Write out the data below exactly, from its first line to the line containing "In this ladder: ngridk = 7 7 7.", that line included.

━━━━━ EXTRACTED RECORDS
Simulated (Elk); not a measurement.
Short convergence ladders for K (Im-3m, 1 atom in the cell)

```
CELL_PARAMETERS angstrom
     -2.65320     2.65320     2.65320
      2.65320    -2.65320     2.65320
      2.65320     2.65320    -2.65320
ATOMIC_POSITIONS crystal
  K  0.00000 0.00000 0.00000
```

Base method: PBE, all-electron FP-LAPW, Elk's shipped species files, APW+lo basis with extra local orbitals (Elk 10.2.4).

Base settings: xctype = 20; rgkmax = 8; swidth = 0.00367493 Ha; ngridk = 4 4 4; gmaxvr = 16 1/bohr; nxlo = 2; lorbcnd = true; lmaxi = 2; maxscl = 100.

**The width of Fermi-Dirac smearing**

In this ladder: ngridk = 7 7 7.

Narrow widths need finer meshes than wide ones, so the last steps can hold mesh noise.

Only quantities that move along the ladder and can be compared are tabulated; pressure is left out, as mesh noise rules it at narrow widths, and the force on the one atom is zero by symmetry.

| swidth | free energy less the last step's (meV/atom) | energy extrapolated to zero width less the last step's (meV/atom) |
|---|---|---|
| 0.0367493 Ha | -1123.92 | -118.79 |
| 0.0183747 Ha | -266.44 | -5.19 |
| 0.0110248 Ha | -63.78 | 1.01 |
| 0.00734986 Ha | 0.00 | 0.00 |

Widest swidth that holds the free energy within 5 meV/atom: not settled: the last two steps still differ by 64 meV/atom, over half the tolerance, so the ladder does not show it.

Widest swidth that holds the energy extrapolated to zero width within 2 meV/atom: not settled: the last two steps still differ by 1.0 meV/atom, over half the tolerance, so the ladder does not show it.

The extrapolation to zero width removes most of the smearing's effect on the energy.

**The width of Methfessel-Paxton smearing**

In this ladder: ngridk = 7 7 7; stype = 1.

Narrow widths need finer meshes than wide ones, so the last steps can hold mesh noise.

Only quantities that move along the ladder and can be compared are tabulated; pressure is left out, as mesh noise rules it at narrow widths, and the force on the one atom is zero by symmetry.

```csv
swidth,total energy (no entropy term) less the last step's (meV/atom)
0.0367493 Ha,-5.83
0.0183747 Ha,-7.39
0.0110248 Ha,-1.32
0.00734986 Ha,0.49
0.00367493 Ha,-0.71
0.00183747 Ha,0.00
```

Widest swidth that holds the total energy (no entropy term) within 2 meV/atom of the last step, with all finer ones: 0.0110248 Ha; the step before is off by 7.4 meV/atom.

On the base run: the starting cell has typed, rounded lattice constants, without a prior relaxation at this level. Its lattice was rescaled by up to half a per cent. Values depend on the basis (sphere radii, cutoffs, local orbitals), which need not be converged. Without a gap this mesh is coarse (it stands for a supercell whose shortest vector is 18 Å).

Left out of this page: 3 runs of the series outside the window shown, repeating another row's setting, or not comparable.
━━━━━━━━━━

= WRITTEN RESPONSE =
Simulated (Elk); not a measurement.
Short convergence ladders for K (Im-3m, 1 atom in the cell)

```
CELL_PARAMETERS angstrom
     -2.65320     2.65320     2.65320
      2.65320    -2.65320     2.65320
      2.65320     2.65320    -2.65320
ATOMIC_POSITIONS crystal
  K  0.00000 0.00000 0.00000
```

Base method: PBE, all-electron FP-LAPW, Elk's shipped species files, APW+lo basis with extra local orbitals (Elk 10.2.4).

Base settings: xctype = 20; rgkmax = 8; swidth = 0.00367493 Ha; ngridk = 4 4 4; gmaxvr = 16 1/bohr; nxlo = 2; lorbcnd = true; lmaxi = 2; maxscl = 100.

**The width of Fermi-Dirac smearing**

In this ladder: ngridk = 7 7 7.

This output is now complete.